**Dataset records:**
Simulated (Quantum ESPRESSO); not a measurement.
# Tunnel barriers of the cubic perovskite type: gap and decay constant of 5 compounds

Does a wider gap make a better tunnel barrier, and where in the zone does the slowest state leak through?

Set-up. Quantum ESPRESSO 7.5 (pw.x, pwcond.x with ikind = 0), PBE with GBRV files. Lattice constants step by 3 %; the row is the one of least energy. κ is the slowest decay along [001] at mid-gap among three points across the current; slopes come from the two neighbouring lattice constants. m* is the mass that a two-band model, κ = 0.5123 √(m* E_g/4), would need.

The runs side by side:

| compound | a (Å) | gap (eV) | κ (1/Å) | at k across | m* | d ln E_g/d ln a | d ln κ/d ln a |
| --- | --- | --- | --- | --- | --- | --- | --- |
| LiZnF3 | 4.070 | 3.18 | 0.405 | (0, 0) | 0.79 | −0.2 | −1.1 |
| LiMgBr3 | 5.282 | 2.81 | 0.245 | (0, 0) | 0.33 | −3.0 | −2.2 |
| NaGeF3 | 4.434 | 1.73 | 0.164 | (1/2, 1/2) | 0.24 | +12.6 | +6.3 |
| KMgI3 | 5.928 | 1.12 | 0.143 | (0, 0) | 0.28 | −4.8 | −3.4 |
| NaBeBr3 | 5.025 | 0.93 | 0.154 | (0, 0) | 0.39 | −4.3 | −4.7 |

**Brief:** Output, from the data above, the lines from the line with "0.24 | +12.6 | +6.3 |" to the line with "0.28 | −4.8 | −3.4 |" exactly as they stand, both ends included and nothing else.

**Expected answer:**
| NaGeF3 | 4.434 | 1.73 | 0.164 | (1/2, 1/2) | 0.24 | +12.6 | +6.3 |
| KMgI3 | 5.928 | 1.12 | 0.143 | (0, 0) | 0.28 | −4.8 | −3.4 |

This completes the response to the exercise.